-- SUPPLIED INFORMATION --
■ ■ ■ ■
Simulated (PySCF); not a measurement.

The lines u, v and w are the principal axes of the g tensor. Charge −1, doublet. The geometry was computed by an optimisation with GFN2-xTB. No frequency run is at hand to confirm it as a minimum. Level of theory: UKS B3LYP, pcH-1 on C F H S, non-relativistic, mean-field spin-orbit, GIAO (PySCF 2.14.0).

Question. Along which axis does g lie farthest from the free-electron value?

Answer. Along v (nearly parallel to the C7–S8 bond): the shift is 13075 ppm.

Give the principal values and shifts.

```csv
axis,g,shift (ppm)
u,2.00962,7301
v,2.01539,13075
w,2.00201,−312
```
■ ■ ■ ■

-- ACTIVITY --
Could you transcribe every record above exactly as it appears?

-- YOUR SOLUTION --
Simulated (PySCF); not a measurement.

The lines u, v and w are the principal axes of the g tensor. Charge −1, doublet. The geometry was computed by an optimisation with GFN2-xTB. No frequency run is at hand to confirm it as a minimum. Level of theory: UKS B3LYP, pcH-1 on C F H S, non-relativistic, mean-field spin-orbit, GIAO (PySCF 2.14.0).

Question. Along which axis does g lie farthest from the free-electron value?

Answer. Along v (nearly parallel to the C7–S8 bond): the shift is 13075 ppm.

Give the principal values and shifts.

```csv
axis,g,shift (ppm)
u,2.00962,7301
v,2.01539,13075
w,2.00201,−312
```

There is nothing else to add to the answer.